● LISTED ENTRIES
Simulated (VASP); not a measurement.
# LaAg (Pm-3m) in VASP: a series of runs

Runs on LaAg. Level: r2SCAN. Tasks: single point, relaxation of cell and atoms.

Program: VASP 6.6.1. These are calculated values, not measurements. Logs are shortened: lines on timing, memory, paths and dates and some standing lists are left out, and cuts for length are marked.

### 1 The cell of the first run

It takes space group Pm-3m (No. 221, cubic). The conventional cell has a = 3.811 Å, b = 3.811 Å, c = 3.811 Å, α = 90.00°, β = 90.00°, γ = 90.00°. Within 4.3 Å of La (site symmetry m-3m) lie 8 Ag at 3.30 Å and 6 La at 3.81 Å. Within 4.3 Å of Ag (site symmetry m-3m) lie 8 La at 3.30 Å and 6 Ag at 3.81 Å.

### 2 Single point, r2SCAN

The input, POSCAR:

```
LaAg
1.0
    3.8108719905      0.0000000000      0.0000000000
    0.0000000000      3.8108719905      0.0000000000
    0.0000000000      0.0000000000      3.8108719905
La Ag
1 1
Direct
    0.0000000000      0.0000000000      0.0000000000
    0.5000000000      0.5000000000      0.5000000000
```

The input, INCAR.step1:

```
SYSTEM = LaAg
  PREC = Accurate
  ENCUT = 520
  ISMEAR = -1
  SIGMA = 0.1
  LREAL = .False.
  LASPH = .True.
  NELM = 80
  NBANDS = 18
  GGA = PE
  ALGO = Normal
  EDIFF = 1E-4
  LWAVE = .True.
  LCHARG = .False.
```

● ASSIGNMENT
Reproduce exactly the stretch of the material above that starts at the line with "### 1 The cell of the first run" and ends at the line with "It takes space", both included, and nothing else.

● WRITTEN RESPONSE
### 1 The cell of the first run

It takes space group Pm-3m (No. 221, cubic). The conventional cell has a = 3.811 Å, b = 3.811 Å, c = 3.811 Å, α = 90.00°, β = 90.00°, γ = 90.00°. Within 4.3 Å of La (site symmetry m-3m) lie 8 Ag at 3.30 Å and 6 La at 3.81 Å. Within 4.3 Å of Ag (site symmetry m-3m) lie 8 La at 3.30 Å and 6 Ag at 3.81 Å.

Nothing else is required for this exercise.